◆ **Information provided**
# # # # # # #

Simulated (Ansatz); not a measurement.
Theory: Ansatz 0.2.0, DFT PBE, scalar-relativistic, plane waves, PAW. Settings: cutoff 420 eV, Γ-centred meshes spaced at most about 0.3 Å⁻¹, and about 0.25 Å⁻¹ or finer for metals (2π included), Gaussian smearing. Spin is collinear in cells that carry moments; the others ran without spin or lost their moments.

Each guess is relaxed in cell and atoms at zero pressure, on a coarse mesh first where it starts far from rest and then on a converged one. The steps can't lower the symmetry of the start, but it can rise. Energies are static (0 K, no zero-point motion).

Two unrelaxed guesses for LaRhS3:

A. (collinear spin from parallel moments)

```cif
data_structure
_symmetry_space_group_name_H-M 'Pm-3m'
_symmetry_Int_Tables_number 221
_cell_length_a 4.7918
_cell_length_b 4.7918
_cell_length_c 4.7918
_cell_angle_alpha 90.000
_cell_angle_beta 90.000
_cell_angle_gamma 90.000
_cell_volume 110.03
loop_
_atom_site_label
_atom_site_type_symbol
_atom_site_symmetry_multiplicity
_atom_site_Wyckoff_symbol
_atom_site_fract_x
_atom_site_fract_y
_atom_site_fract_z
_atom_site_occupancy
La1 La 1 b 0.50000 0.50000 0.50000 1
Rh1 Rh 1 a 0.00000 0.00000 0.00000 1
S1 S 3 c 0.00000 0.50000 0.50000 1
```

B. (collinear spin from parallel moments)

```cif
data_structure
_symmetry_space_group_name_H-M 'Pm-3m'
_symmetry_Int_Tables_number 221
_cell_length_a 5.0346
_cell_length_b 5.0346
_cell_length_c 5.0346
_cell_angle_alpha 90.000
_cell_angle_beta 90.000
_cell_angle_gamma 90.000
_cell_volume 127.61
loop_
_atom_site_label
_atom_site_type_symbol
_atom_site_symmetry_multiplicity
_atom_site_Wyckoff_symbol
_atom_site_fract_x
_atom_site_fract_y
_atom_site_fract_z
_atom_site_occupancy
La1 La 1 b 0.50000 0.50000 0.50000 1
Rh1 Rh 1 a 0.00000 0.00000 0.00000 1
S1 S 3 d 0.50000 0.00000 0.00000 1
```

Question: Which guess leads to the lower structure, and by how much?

# # # # # # #

◆ **Assigned task**
Each line from the top of the listing down to and including the one containing "Theory: Ansatz 0.2.0, DFT" should be transcribed exactly; nothing else is to be output.

◆ **Answer section**
Simulated (Ansatz); not a measurement.
Theory: Ansatz 0.2.0, DFT PBE, scalar-relativistic, plane waves, PAW. Settings: cutoff 420 eV, Γ-centred meshes spaced at most about 0.3 Å⁻¹, and about 0.25 Å⁻¹ or finer for metals (2π included), Gaussian smearing. Spin is collinear in cells that carry moments; the others ran without spin or lost their moments.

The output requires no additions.